Work instruction – Transcribe the records in full, keeping every character as it is.

Extracted data –
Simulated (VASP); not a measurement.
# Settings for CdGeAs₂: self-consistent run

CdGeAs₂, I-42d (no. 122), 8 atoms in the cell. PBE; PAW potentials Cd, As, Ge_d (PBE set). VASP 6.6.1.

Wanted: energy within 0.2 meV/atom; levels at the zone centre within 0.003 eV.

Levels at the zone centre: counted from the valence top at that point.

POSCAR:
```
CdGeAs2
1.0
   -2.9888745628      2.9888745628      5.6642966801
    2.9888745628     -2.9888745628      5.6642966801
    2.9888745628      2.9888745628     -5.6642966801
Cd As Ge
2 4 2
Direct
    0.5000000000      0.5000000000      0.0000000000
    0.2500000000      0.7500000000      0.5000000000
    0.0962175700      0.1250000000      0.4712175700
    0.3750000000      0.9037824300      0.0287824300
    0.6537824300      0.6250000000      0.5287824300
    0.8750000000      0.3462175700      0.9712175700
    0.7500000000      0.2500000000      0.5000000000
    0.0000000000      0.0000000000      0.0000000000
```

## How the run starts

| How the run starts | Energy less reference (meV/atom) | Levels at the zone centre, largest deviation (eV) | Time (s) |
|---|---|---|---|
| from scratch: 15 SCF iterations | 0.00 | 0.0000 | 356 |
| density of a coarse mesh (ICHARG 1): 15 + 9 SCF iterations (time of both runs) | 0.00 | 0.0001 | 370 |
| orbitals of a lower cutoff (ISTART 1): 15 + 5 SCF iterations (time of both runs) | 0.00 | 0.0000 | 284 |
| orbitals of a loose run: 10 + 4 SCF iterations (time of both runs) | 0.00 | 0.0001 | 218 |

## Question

Worked solution –
Simulated (VASP); not a measurement.
# Settings for CdGeAs₂: self-consistent run

CdGeAs₂, I-42d (no. 122), 8 atoms in the cell. PBE; PAW potentials Cd, As, Ge_d (PBE set). VASP 6.6.1.

Wanted: energy within 0.2 meV/atom; levels at the zone centre within 0.003 eV.

Levels at the zone centre: counted from the valence top at that point.

POSCAR:
```
CdGeAs2
1.0
   -2.9888745628      2.9888745628      5.6642966801
    2.9888745628     -2.9888745628      5.6642966801
    2.9888745628      2.9888745628     -5.6642966801
Cd As Ge
2 4 2
Direct
    0.5000000000      0.5000000000      0.0000000000
    0.2500000000      0.7500000000      0.5000000000
    0.0962175700      0.1250000000      0.4712175700
    0.3750000000      0.9037824300      0.0287824300
    0.6537824300      0.6250000000      0.5287824300
    0.8750000000      0.3462175700      0.9712175700
    0.7500000000      0.2500000000      0.5000000000
    0.0000000000      0.0000000000      0.0000000000
```

## How the run starts

| How the run starts | Energy less reference (meV/atom) | Levels at the zone centre, largest deviation (eV) | Time (s) |
|---|---|---|---|
| from scratch: 15 SCF iterations | 0.00 | 0.0000 | 356 |
| density of a coarse mesh (ICHARG 1): 15 + 9 SCF iterations (time of both runs) | 0.00 | 0.0001 | 370 |
| orbitals of a lower cutoff (ISTART 1): 15 + 5 SCF iterations (time of both runs) | 0.00 | 0.0000 | 284 |
| orbitals of a loose run: 10 + 4 SCF iterations (time of both runs) | 0.00 | 0.0001 | 218 |

## Question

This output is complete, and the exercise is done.